Once you find the line with "### Step 2. Bands, cell as listed" in the data that follows, repeat it and every line after it exactly, through the line with "Levels along the".

AVAILABLE DATA:

=-=-=

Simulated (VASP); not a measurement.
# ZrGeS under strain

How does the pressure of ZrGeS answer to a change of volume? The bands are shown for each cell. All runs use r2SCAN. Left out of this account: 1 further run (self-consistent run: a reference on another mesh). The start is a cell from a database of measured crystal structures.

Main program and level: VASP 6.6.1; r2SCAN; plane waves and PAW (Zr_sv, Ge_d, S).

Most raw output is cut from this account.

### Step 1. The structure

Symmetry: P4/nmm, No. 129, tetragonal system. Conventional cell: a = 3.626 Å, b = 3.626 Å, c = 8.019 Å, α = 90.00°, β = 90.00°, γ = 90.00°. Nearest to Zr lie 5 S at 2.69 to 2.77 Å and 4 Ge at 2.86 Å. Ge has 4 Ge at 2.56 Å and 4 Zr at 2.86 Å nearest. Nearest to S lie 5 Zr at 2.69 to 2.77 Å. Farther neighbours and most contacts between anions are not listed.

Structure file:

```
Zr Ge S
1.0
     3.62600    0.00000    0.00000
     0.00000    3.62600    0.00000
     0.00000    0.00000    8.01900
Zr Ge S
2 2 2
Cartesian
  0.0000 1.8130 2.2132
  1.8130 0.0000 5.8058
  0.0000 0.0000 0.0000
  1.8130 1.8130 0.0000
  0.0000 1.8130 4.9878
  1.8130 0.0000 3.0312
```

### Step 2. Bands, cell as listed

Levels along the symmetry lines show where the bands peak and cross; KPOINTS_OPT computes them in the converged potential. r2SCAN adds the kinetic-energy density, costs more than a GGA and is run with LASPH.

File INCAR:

=-=-=

TASK RESPONSE:
### Step 2. Bands, cell as listed

Levels along the symmetry lines show where the bands peak and cross; KPOINTS_OPT computes them in the converged potential. r2SCAN adds the kinetic-energy density, costs more than a GGA and is run with LASPH.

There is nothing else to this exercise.